Reproduce the first line of the material below and each line after it, exactly, through the line containing "gap 0.44 eV) |", and give nothing more.

Dataset records -
*** Begin section ***

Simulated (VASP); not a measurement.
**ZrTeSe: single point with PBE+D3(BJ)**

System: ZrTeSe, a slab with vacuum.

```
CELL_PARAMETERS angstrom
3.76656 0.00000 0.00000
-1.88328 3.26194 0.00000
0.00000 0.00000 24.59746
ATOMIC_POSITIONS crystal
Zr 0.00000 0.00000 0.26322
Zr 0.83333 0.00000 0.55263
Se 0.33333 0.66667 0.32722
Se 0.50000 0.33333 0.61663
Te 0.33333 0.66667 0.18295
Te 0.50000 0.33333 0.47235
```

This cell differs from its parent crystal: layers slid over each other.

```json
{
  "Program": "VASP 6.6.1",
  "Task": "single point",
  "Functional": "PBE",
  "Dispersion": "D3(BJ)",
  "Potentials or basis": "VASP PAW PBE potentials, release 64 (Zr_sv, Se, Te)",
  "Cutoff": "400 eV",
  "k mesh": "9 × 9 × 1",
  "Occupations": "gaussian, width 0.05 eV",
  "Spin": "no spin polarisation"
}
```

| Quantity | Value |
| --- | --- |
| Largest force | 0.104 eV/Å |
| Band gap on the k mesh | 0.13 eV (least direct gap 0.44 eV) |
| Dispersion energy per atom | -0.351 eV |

*** End section ***

Response -
Simulated (VASP); not a measurement.
**ZrTeSe: single point with PBE+D3(BJ)**

System: ZrTeSe, a slab with vacuum.

```
CELL_PARAMETERS angstrom
3.76656 0.00000 0.00000
-1.88328 3.26194 0.00000
0.00000 0.00000 24.59746
ATOMIC_POSITIONS crystal
Zr 0.00000 0.00000 0.26322
Zr 0.83333 0.00000 0.55263
Se 0.33333 0.66667 0.32722
Se 0.50000 0.33333 0.61663
Te 0.33333 0.66667 0.18295
Te 0.50000 0.33333 0.47235
```

This cell differs from its parent crystal: layers slid over each other.

```json
{
  "Program": "VASP 6.6.1",
  "Task": "single point",
  "Functional": "PBE",
  "Dispersion": "D3(BJ)",
  "Potentials or basis": "VASP PAW PBE potentials, release 64 (Zr_sv, Se, Te)",
  "Cutoff": "400 eV",
  "k mesh": "9 × 9 × 1",
  "Occupations": "gaussian, width 0.05 eV",
  "Spin": "no spin polarisation"
}
```

| Quantity | Value |
| --- | --- |
| Largest force | 0.104 eV/Å |
| Band gap on the k mesh | 0.13 eV (least direct gap 0.44 eV) |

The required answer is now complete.